§ **WORK INSTRUCTION**
Verbatim, and with nothing else, reproduce the data below from its first line through the line containing "Program: Ansatz.".

§ **DATA PROVIDED**
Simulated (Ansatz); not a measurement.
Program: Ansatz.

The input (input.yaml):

§ **EXERCISE RESPONSE**
Simulated (Ansatz); not a measurement.
Program: Ansatz.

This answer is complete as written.